§ **Work instruction**
All of the data must be output without alteration.

§ **Supplied data**
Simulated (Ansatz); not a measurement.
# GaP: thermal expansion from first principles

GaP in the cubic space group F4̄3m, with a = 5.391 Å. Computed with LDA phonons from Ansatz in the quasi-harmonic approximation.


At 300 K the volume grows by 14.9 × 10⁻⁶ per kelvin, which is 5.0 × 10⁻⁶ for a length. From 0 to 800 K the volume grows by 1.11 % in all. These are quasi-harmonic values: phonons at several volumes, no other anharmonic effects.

§ **Task answer**
Simulated (Ansatz); not a measurement.
# GaP: thermal expansion from first principles

GaP in the cubic space group F4̄3m, with a = 5.391 Å. Computed with LDA phonons from Ansatz in the quasi-harmonic approximation.


At 300 K the volume grows by 14.9 × 10⁻⁶ per kelvin, which is 5.0 × 10⁻⁶ for a length. From 0 to 800 K the volume grows by 1.11 % in all. These are quasi-harmonic values: phonons at several volumes, no other anharmonic effects.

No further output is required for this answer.